++++++++++

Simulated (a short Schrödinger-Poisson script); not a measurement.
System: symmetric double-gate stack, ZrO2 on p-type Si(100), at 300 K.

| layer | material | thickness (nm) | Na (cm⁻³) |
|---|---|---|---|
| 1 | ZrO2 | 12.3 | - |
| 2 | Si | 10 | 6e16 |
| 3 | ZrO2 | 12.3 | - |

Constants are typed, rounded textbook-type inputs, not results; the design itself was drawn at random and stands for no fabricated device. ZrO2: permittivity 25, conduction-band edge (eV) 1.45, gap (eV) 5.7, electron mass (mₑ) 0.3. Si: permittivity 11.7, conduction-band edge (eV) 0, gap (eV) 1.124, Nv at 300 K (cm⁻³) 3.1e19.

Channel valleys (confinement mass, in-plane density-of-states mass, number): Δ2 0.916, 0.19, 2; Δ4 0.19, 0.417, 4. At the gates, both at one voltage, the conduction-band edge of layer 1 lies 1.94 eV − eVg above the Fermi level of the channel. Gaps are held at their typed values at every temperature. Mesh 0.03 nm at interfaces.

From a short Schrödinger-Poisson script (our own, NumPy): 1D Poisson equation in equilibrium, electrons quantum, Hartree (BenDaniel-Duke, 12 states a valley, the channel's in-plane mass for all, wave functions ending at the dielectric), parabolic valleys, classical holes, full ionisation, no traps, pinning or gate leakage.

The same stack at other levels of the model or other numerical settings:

++++++++++

- _Task item_
Write out again, exactly, the lines from the start of the entries up to and including the one with "3 | ZrO2 | 12.3 | - |". Nothing else belongs in the reply.

- _Written solution_
Simulated (a short Schrödinger-Poisson script); not a measurement.
System: symmetric double-gate stack, ZrO2 on p-type Si(100), at 300 K.

| layer | material | thickness (nm) | Na (cm⁻³) |
|---|---|---|---|
| 1 | ZrO2 | 12.3 | - |
| 2 | Si | 10 | 6e16 |
| 3 | ZrO2 | 12.3 | - |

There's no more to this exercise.